########################################

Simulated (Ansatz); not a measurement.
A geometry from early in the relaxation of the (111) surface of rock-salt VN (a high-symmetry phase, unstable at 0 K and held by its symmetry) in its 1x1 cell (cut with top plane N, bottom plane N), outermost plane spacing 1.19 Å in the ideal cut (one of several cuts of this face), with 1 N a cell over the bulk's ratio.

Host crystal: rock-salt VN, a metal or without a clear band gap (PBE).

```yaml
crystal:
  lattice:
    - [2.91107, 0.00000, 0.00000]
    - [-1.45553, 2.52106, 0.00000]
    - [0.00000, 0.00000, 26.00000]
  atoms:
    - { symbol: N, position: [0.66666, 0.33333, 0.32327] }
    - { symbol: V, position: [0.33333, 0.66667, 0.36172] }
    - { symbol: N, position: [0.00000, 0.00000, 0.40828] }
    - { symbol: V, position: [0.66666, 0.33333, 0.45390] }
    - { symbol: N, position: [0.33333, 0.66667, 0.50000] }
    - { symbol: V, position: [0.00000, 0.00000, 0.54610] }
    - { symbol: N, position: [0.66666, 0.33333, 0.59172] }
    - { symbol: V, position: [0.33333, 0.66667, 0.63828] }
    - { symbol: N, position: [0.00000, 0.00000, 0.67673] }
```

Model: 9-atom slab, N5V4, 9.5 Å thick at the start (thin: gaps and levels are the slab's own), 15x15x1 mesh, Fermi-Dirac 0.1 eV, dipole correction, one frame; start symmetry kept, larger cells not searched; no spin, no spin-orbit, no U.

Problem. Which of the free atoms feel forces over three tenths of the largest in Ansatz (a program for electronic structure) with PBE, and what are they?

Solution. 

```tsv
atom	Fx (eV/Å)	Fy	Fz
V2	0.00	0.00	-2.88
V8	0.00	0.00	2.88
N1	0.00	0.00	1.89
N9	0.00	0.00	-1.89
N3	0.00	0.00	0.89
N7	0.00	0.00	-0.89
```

########################################

_ACTIVITY_:
Copy the material above word for word, taking the first line, the line containing "A geometry from", and every line between them, and nothing else.

_TASK RESPONSE_:
Simulated (Ansatz); not a measurement.
A geometry from early in the relaxation of the (111) surface of rock-salt VN (a high-symmetry phase, unstable at 0 K and held by its symmetry) in its 1x1 cell (cut with top plane N, bottom plane N), outermost plane spacing 1.19 Å in the ideal cut (one of several cuts of this face), with 1 N a cell over the bulk's ratio.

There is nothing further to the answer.